(Provided data)

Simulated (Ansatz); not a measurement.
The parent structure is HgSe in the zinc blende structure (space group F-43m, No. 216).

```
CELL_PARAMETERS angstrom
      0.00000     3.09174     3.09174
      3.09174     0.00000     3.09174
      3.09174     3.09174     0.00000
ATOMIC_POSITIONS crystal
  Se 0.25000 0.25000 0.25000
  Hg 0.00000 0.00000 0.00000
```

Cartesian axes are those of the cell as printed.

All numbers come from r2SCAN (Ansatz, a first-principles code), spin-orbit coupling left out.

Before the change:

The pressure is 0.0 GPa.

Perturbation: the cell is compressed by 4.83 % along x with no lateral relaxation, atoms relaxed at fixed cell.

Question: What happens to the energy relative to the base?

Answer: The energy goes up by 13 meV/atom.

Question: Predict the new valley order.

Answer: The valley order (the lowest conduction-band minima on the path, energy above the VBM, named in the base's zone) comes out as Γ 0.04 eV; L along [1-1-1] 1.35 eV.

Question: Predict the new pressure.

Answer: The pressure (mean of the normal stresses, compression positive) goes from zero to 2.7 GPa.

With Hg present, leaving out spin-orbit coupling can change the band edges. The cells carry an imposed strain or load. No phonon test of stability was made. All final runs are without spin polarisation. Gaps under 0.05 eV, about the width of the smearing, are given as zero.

(End Provided data)

→ Assignment: Line by line, output the records exactly as given.

→ Exercise response:
Simulated (Ansatz); not a measurement.
The parent structure is HgSe in the zinc blende structure (space group F-43m, No. 216).

```
CELL_PARAMETERS angstrom
      0.00000     3.09174     3.09174
      3.09174     0.00000     3.09174
      3.09174     3.09174     0.00000
ATOMIC_POSITIONS crystal
  Se 0.25000 0.25000 0.25000
  Hg 0.00000 0.00000 0.00000
```

Cartesian axes are those of the cell as printed.

All numbers come from r2SCAN (Ansatz, a first-principles code), spin-orbit coupling left out.

Before the change:

The pressure is 0.0 GPa.

Perturbation: the cell is compressed by 4.83 % along x with no lateral relaxation, atoms relaxed at fixed cell.

Question: What happens to the energy relative to the base?

Answer: The energy goes up by 13 meV/atom.

Question: Predict the new valley order.

Answer: The valley order (the lowest conduction-band minima on the path, energy above the VBM, named in the base's zone) comes out as Γ 0.04 eV; L along [1-1-1] 1.35 eV.

Question: Predict the new pressure.

Answer: The pressure (mean of the normal stresses, compression positive) goes from zero to 2.7 GPa.

With Hg present, leaving out spin-orbit coupling can change the band edges. The cells carry an imposed strain or load. No phonon test of stability was made. All final runs are without spin polarisation. Gaps under 0.05 eV, about the width of the smearing, are given as zero.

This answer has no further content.